★ ★ ★ ★ ★ ★ ★

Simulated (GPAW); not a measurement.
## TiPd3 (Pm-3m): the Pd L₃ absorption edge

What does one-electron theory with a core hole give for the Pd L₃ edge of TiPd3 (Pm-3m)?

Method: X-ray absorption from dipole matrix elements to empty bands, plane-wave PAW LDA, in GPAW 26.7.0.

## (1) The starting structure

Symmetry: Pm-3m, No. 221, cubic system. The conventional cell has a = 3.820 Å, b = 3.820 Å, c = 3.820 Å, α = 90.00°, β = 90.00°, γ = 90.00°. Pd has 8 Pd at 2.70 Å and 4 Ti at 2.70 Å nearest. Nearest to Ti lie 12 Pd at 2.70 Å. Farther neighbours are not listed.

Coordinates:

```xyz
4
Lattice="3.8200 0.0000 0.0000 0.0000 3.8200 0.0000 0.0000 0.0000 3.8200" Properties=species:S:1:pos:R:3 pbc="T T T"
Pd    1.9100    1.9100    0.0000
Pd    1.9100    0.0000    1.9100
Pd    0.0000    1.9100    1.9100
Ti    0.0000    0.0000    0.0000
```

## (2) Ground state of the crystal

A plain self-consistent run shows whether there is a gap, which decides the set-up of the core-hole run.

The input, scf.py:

★ ★ ★ ★ ★ ★ ★

Go through the material above and output exactly the lines from the one containing "What does one-electron" through the one containing "## (1) The starting structure".

> [ANSWER AREA]
What does one-electron theory with a core hole give for the Pd L₃ edge of TiPd3 (Pm-3m)?

Method: X-ray absorption from dipole matrix elements to empty bands, plane-wave PAW LDA, in GPAW 26.7.0.

## (1) The starting structure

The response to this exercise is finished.